Exercise.
Your answer must be a word-for-word copy of the data.

Records provided.
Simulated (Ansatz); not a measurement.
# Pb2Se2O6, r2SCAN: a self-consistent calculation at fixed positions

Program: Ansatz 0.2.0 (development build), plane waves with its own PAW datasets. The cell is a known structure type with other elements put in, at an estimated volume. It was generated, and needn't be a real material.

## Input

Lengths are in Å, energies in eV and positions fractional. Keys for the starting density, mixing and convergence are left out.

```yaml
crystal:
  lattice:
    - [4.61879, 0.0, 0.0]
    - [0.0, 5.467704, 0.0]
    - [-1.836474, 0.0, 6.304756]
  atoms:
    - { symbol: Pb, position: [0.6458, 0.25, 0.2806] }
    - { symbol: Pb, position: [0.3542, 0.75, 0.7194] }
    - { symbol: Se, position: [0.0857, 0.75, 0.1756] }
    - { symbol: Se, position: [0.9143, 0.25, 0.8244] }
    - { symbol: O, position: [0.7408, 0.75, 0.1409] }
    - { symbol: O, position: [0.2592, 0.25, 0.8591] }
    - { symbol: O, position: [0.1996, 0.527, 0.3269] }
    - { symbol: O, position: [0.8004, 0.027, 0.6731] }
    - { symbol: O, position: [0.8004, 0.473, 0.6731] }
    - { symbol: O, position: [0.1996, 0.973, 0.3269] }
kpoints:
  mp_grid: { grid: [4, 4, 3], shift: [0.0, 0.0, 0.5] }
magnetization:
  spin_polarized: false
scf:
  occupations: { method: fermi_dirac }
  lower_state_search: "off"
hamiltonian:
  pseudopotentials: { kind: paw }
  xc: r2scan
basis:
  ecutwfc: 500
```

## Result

Task answer.
Simulated (Ansatz); not a measurement.
# Pb2Se2O6, r2SCAN: a self-consistent calculation at fixed positions

Program: Ansatz 0.2.0 (development build), plane waves with its own PAW datasets. The cell is a known structure type with other elements put in, at an estimated volume. It was generated, and needn't be a real material.

## Input

Lengths are in Å, energies in eV and positions fractional. Keys for the starting density, mixing and convergence are left out.

```yaml
crystal:
  lattice:
    - [4.61879, 0.0, 0.0]
    - [0.0, 5.467704, 0.0]
    - [-1.836474, 0.0, 6.304756]
  atoms:
    - { symbol: Pb, position: [0.6458, 0.25, 0.2806] }
    - { symbol: Pb, position: [0.3542, 0.75, 0.7194] }
    - { symbol: Se, position: [0.0857, 0.75, 0.1756] }
    - { symbol: Se, position: [0.9143, 0.25, 0.8244] }
    - { symbol: O, position: [0.7408, 0.75, 0.1409] }
    - { symbol: O, position: [0.2592, 0.25, 0.8591] }
    - { symbol: O, position: [0.1996, 0.527, 0.3269] }
    - { symbol: O, position: [0.8004, 0.027, 0.6731] }
    - { symbol: O, position: [0.8004, 0.473, 0.6731] }
    - { symbol: O, position: [0.1996, 0.973, 0.3269] }
kpoints:
  mp_grid: { grid: [4, 4, 3], shift: [0.0, 0.0, 0.5] }
magnetization:
  spin_polarized: false
scf:
  occupations: { method: fermi_dirac }
  lower_state_search: "off"
hamiltonian:
  pseudopotentials: { kind: paw }
  xc: r2scan
basis:
  ecutwfc: 500
```

## Result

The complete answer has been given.